■ ASSIGNMENT
Please transcribe exactly, and only, the lines of the data below between the line holding "- Free energy: -21478.2684" and the line holding "- Spin: not polarised", inclusive.

-- Opening Marker --

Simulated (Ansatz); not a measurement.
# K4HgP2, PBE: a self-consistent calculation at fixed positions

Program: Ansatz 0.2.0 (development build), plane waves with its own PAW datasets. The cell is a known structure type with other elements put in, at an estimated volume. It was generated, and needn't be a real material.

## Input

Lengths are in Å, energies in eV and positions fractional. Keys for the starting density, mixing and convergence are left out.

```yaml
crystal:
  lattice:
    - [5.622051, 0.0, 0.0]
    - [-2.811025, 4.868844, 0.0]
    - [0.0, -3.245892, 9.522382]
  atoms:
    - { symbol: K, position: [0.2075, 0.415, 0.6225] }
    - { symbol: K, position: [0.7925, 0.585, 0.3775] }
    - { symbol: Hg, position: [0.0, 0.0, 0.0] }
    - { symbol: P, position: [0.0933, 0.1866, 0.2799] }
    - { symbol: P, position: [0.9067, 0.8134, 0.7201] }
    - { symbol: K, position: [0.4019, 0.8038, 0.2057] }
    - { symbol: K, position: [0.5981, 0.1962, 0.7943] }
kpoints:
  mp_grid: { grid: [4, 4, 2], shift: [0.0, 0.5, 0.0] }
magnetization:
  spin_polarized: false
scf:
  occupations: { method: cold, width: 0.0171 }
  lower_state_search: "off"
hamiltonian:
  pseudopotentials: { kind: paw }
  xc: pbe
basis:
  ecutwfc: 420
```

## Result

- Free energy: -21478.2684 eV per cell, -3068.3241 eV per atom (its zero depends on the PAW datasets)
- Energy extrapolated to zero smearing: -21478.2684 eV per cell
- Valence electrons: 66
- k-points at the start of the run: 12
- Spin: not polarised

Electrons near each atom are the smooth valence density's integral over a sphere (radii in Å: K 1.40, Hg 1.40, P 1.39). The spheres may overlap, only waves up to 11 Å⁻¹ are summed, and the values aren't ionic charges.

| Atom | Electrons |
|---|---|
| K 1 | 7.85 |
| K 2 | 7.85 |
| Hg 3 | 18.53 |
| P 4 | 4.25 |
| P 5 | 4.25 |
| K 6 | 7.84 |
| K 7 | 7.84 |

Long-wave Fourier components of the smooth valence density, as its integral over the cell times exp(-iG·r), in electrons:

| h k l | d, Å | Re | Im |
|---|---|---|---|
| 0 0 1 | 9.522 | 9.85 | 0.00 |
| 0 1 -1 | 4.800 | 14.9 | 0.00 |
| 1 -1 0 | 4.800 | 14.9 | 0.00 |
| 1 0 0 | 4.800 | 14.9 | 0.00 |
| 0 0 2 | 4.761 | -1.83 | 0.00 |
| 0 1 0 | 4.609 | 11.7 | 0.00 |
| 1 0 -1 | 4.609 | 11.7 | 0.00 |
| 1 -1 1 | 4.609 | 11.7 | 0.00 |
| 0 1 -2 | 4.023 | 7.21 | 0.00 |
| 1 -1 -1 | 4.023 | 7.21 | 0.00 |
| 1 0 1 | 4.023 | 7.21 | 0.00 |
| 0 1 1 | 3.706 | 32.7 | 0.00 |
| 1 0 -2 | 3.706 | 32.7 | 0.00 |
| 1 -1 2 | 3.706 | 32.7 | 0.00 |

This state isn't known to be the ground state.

-- Closing Marker --

■ REPLY
- Free energy: -21478.2684 eV per cell, -3068.3241 eV per atom (its zero depends on the PAW datasets)
- Energy extrapolated to zero smearing: -21478.2684 eV per cell
- Valence electrons: 66
- k-points at the start of the run: 12
- Spin: not polarised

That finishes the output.